*** Given information ***
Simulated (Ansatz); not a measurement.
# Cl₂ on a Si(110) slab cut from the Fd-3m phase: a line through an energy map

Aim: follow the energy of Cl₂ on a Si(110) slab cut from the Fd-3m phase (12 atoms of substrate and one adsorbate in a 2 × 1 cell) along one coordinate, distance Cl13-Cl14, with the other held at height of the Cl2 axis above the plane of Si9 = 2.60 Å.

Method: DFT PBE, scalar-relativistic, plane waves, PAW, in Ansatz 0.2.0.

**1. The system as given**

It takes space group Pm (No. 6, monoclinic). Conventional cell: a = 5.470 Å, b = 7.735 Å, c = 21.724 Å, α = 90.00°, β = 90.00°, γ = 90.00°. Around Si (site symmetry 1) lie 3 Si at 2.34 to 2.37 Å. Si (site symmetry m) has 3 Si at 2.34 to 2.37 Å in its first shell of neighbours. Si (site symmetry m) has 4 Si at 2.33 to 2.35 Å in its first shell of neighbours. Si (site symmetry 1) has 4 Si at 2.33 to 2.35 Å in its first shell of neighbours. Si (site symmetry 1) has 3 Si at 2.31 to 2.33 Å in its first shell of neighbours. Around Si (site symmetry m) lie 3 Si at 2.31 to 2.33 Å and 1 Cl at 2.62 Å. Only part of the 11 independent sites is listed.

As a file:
***

# Assignment:
None of the records may be skipped; each is to be repeated exactly.

# Response area:
Simulated (Ansatz); not a measurement.
# Cl₂ on a Si(110) slab cut from the Fd-3m phase: a line through an energy map

Aim: follow the energy of Cl₂ on a Si(110) slab cut from the Fd-3m phase (12 atoms of substrate and one adsorbate in a 2 × 1 cell) along one coordinate, distance Cl13-Cl14, with the other held at height of the Cl2 axis above the plane of Si9 = 2.60 Å.

Method: DFT PBE, scalar-relativistic, plane waves, PAW, in Ansatz 0.2.0.

**1. The system as given**

It takes space group Pm (No. 6, monoclinic). Conventional cell: a = 5.470 Å, b = 7.735 Å, c = 21.724 Å, α = 90.00°, β = 90.00°, γ = 90.00°. Around Si (site symmetry 1) lie 3 Si at 2.34 to 2.37 Å. Si (site symmetry m) has 3 Si at 2.34 to 2.37 Å in its first shell of neighbours. Si (site symmetry m) has 4 Si at 2.33 to 2.35 Å in its first shell of neighbours. Si (site symmetry 1) has 4 Si at 2.33 to 2.35 Å in its first shell of neighbours. Si (site symmetry 1) has 3 Si at 2.31 to 2.33 Å in its first shell of neighbours. Around Si (site symmetry m) lie 3 Si at 2.31 to 2.33 Å and 1 Cl at 2.62 Å. Only part of the 11 independent sites is listed.

As a file:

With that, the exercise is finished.